ASSIGNMENT: Below is a block of data; give all of it again word for word.

DATASET Start Marker

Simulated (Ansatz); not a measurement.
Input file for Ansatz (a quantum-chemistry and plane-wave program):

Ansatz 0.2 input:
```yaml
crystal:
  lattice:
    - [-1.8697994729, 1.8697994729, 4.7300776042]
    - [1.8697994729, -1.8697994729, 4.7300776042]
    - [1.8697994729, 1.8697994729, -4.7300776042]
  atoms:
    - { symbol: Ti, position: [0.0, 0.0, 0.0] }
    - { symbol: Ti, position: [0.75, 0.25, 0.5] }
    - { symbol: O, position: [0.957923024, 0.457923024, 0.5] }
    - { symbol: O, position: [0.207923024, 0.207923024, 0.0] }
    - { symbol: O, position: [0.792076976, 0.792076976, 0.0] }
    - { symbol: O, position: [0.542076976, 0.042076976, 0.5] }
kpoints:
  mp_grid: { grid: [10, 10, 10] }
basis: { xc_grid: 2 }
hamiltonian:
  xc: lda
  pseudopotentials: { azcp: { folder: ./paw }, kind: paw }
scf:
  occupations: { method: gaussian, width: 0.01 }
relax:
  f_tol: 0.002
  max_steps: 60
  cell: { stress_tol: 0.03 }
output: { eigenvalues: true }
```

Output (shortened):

DATASET End Marker

TASK RESULT:
Simulated (Ansatz); not a measurement.
Input file for Ansatz (a quantum-chemistry and plane-wave program):

Ansatz 0.2 input:
```yaml
crystal:
  lattice:
    - [-1.8697994729, 1.8697994729, 4.7300776042]
    - [1.8697994729, -1.8697994729, 4.7300776042]
    - [1.8697994729, 1.8697994729, -4.7300776042]
  atoms:
    - { symbol: Ti, position: [0.0, 0.0, 0.0] }
    - { symbol: Ti, position: [0.75, 0.25, 0.5] }
    - { symbol: O, position: [0.957923024, 0.457923024, 0.5] }
    - { symbol: O, position: [0.207923024, 0.207923024, 0.0] }
    - { symbol: O, position: [0.792076976, 0.792076976, 0.0] }
    - { symbol: O, position: [0.542076976, 0.042076976, 0.5] }
kpoints:
  mp_grid: { grid: [10, 10, 10] }
basis: { xc_grid: 2 }
hamiltonian:
  xc: lda
  pseudopotentials: { azcp: { folder: ./paw }, kind: paw }
scf:
  occupations: { method: gaussian, width: 0.01 }
relax:
  f_tol: 0.002
  max_steps: 60
  cell: { stress_tol: 0.03 }
output: { eigenvalues: true }
```

Output (shortened):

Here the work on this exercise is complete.